(Entries shown begins)

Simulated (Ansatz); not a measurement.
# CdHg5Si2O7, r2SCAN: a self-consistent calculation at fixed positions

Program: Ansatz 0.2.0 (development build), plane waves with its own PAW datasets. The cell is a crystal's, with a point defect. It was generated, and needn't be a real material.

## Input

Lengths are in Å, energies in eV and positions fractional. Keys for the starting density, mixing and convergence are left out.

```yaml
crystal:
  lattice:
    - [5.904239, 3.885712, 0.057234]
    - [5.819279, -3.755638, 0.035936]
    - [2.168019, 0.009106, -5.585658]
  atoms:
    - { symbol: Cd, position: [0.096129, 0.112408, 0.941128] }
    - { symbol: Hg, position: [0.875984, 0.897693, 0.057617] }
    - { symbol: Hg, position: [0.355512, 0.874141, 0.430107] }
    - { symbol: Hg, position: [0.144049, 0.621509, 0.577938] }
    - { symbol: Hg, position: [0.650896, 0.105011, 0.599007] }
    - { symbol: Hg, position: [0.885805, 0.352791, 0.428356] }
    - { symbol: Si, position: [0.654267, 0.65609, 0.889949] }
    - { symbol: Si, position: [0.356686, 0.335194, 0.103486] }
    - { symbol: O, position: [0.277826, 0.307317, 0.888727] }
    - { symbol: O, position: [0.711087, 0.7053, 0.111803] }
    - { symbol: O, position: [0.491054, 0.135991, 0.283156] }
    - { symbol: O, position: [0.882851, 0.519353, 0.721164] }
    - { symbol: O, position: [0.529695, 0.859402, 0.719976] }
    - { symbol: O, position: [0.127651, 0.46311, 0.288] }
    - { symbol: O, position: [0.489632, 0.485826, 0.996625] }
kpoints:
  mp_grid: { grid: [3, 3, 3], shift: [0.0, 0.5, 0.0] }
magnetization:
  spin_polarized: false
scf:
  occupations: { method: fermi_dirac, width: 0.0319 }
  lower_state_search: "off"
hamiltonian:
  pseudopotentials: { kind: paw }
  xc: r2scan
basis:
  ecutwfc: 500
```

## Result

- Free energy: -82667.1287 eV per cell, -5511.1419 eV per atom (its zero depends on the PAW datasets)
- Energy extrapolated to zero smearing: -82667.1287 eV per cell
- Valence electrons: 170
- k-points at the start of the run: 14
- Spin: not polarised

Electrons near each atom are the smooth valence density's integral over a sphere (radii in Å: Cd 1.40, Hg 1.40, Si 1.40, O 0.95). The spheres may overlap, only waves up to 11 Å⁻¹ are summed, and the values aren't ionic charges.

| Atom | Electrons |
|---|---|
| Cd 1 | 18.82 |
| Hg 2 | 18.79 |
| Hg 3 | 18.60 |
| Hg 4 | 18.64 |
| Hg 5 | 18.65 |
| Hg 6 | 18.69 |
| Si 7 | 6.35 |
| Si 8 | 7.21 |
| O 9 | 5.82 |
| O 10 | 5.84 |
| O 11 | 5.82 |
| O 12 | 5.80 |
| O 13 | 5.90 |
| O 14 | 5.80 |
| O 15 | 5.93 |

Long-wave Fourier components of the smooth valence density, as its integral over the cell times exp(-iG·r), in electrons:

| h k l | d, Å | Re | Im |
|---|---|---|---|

(Entries shown ends)

Work order:
Emit an exact copy of the lines spanning the start of the records to the line containing "# CdHg5Si2O7, r2SCAN: a", inclusive, and no other output.

Exercise solution:
Simulated (Ansatz); not a measurement.
# CdHg5Si2O7, r2SCAN: a self-consistent calculation at fixed positions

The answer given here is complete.